Below are records; reproduce exactly the lines from the one that has "The run lets cell and atoms move." through the one that has "Method: Kohn-Sham DFT", ends included, and nothing more.

++++ DATA EXCERPTS

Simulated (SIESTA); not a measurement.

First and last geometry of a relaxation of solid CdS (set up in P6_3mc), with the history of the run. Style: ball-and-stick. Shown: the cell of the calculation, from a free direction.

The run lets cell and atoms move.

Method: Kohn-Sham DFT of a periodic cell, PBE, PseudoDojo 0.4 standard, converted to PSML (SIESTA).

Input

++++++++

▸ **RESULT**:
The run lets cell and atoms move.

Method: Kohn-Sham DFT of a periodic cell, PBE, PseudoDojo 0.4 standard, converted to PSML (SIESTA).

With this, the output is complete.